====== PROVIDED INFORMATION

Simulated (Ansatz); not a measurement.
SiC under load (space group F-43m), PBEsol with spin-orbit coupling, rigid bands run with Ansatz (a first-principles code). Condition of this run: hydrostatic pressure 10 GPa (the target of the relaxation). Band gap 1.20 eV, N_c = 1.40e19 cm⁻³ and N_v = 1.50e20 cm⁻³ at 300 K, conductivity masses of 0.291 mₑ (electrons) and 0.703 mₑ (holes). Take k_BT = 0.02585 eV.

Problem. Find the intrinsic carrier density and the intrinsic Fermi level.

============

**REQUIRED ACTION:**
The full set of records must be transcribed character for character.

**REPLY:**
Simulated (Ansatz); not a measurement.
SiC under load (space group F-43m), PBEsol with spin-orbit coupling, rigid bands run with Ansatz (a first-principles code). Condition of this run: hydrostatic pressure 10 GPa (the target of the relaxation). Band gap 1.20 eV, N_c = 1.40e19 cm⁻³ and N_v = 1.50e20 cm⁻³ at 300 K, conductivity masses of 0.291 mₑ (electrons) and 0.703 mₑ (holes). Take k_BT = 0.02585 eV.

Problem. Find the intrinsic carrier density and the intrinsic Fermi level.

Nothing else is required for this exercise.